■ **Data for review**

+ + +

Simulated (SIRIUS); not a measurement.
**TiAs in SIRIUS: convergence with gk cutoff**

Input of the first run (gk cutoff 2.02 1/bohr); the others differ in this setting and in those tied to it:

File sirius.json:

+ + +

■ **Work task**
Reproduce the entries above exactly, every line included.

■ **Written solution**
Simulated (SIRIUS); not a measurement.
**TiAs in SIRIUS: convergence with gk cutoff**

Input of the first run (gk cutoff 2.02 1/bohr); the others differ in this setting and in those tied to it:

File sirius.json:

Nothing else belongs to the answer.